== INFORMATION PROVIDED ==
== Segment start ==

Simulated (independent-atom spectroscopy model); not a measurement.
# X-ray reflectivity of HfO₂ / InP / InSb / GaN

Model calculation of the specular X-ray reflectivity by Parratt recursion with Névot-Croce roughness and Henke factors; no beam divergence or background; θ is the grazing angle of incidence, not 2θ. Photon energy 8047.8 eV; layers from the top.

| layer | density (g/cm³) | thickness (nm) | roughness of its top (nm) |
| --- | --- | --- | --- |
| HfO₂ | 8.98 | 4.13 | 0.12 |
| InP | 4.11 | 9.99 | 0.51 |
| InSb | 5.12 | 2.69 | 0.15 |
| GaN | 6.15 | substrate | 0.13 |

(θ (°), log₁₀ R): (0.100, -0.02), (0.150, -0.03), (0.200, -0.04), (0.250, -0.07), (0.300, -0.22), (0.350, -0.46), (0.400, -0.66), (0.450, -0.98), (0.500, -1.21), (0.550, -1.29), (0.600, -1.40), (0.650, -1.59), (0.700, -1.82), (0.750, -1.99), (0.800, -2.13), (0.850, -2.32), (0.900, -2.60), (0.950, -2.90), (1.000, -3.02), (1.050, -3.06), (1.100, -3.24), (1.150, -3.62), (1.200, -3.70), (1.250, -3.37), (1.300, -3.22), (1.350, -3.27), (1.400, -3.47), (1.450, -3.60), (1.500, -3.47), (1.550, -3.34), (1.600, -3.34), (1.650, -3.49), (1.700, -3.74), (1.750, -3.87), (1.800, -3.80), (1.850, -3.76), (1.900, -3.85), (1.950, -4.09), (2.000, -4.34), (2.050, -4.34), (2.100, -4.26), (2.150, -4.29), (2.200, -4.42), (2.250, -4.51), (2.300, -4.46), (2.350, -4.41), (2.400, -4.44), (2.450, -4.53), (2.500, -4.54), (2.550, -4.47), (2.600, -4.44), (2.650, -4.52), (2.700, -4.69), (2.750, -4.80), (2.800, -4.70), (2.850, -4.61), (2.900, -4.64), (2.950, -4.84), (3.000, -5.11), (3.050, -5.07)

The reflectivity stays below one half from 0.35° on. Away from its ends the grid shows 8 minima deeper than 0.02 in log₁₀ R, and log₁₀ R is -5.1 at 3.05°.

== Segment end ==

== WORK ITEM ==
In the records above, the line with "4.13 | 0.12 |" marks the start and the line with "substrate | 0.13 |" marks the end; copy that stretch exactly, both lines included, and nothing else.

== RESULT ==
| HfO₂ | 8.98 | 4.13 | 0.12 |
| InP | 4.11 | 9.99 | 0.51 |
| InSb | 5.12 | 2.69 | 0.15 |
| GaN | 6.15 | substrate | 0.13 |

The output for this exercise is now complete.